WORK REQUEST
Make an exact copy of the entries that come next.

PROVIDED INFORMATION
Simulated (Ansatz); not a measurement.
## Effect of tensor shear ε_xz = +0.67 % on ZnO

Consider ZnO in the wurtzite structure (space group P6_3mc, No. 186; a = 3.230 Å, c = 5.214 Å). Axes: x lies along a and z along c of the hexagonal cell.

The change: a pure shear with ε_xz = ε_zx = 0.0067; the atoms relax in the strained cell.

RESPONSE BOX
Simulated (Ansatz); not a measurement.
## Effect of tensor shear ε_xz = +0.67 % on ZnO

Consider ZnO in the wurtzite structure (space group P6_3mc, No. 186; a = 3.230 Å, c = 5.214 Å). Axes: x lies along a and z along c of the hexagonal cell.

The change: a pure shear with ε_xz = ε_zx = 0.0067; the atoms relax in the strained cell.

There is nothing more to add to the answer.